RECORDED DATA ::

————

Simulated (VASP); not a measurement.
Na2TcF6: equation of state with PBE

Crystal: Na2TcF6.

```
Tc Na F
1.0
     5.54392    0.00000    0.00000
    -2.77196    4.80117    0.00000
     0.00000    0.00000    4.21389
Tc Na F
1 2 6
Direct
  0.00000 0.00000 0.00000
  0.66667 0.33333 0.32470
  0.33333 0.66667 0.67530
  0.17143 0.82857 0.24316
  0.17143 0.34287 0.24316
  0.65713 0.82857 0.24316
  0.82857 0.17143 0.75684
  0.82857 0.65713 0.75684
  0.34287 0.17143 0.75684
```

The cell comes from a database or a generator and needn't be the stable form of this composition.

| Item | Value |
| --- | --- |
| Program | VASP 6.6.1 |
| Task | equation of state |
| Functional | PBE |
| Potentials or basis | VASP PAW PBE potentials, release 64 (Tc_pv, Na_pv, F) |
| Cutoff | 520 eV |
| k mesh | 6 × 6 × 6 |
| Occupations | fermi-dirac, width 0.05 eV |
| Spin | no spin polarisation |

————

WORK REQUEST :: When you retype the entries above, keep every line identical to the source.

WRITTEN REPLY ::
Simulated (VASP); not a measurement.
Na2TcF6: equation of state with PBE

Crystal: Na2TcF6.

```
Tc Na F
1.0
     5.54392    0.00000    0.00000
    -2.77196    4.80117    0.00000
     0.00000    0.00000    4.21389
Tc Na F
1 2 6
Direct
  0.00000 0.00000 0.00000
  0.66667 0.33333 0.32470
  0.33333 0.66667 0.67530
  0.17143 0.82857 0.24316
  0.17143 0.34287 0.24316
  0.65713 0.82857 0.24316
  0.82857 0.17143 0.75684
  0.82857 0.65713 0.75684
  0.34287 0.17143 0.75684
```

The cell comes from a database or a generator and needn't be the stable form of this composition.

| Item | Value |
| --- | --- |
| Program | VASP 6.6.1 |
| Task | equation of state |
| Functional | PBE |
| Potentials or basis | VASP PAW PBE potentials, release 64 (Tc_pv, Na_pv, F) |
| Cutoff | 520 eV |
| k mesh | 6 × 6 × 6 |
| Occupations | fermi-dirac, width 0.05 eV |
| Spin | no spin polarisation |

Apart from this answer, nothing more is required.